### Supplied material
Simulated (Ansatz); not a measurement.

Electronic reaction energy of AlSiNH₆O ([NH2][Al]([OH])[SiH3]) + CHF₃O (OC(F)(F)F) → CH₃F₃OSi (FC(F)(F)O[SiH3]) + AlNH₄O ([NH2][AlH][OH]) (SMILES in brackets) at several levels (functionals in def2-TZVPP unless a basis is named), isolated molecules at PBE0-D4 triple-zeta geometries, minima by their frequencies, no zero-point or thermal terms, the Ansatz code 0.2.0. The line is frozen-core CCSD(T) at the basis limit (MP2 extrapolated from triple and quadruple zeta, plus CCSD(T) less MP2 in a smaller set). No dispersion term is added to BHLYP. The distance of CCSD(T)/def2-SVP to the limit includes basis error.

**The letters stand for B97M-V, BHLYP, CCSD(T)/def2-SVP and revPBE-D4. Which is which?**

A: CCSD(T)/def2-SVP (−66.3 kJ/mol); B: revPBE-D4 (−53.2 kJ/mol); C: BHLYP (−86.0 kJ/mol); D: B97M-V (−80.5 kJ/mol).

### Work instruction
Which lines should be output? Exactly those from the first line of the data through the line containing "Which is which?**", inclusive.

### Task response
Simulated (Ansatz); not a measurement.

Electronic reaction energy of AlSiNH₆O ([NH2][Al]([OH])[SiH3]) + CHF₃O (OC(F)(F)F) → CH₃F₃OSi (FC(F)(F)O[SiH3]) + AlNH₄O ([NH2][AlH][OH]) (SMILES in brackets) at several levels (functionals in def2-TZVPP unless a basis is named), isolated molecules at PBE0-D4 triple-zeta geometries, minima by their frequencies, no zero-point or thermal terms, the Ansatz code 0.2.0. The line is frozen-core CCSD(T) at the basis limit (MP2 extrapolated from triple and quadruple zeta, plus CCSD(T) less MP2 in a smaller set). No dispersion term is added to BHLYP. The distance of CCSD(T)/def2-SVP to the limit includes basis error.

**The letters stand for B97M-V, BHLYP, CCSD(T)/def2-SVP and revPBE-D4. Which is which?**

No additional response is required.